» Record extracts:
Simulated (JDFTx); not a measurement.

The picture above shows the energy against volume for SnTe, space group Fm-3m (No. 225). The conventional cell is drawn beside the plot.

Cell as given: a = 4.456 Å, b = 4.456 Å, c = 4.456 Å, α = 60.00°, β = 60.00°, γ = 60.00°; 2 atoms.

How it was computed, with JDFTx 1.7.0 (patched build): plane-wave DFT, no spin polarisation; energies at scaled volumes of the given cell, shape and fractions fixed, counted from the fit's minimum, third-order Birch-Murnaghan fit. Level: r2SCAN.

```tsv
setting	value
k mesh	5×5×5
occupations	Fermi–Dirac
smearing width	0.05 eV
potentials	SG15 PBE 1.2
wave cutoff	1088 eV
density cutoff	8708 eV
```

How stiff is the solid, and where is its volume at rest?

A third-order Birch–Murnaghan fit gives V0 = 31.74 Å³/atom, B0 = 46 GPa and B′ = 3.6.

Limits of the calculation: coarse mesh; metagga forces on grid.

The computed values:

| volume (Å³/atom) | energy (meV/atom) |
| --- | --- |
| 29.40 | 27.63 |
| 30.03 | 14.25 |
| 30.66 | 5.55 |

» Exercise: The data must be transcribed in full. Every word stays the same.

» Answer space:
Simulated (JDFTx); not a measurement.

The picture above shows the energy against volume for SnTe, space group Fm-3m (No. 225). The conventional cell is drawn beside the plot.

Cell as given: a = 4.456 Å, b = 4.456 Å, c = 4.456 Å, α = 60.00°, β = 60.00°, γ = 60.00°; 2 atoms.

How it was computed, with JDFTx 1.7.0 (patched build): plane-wave DFT, no spin polarisation; energies at scaled volumes of the given cell, shape and fractions fixed, counted from the fit's minimum, third-order Birch-Murnaghan fit. Level: r2SCAN.

```tsv
setting	value
k mesh	5×5×5
occupations	Fermi–Dirac
smearing width	0.05 eV
potentials	SG15 PBE 1.2
wave cutoff	1088 eV
density cutoff	8708 eV
```

How stiff is the solid, and where is its volume at rest?

A third-order Birch–Murnaghan fit gives V0 = 31.74 Å³/atom, B0 = 46 GPa and B′ = 3.6.

Limits of the calculation: coarse mesh; metagga forces on grid.

The computed values:

| volume (Å³/atom) | energy (meV/atom) |
| --- | --- |
| 29.40 | 27.63 |
| 30.03 | 14.25 |
| 30.66 | 5.55 |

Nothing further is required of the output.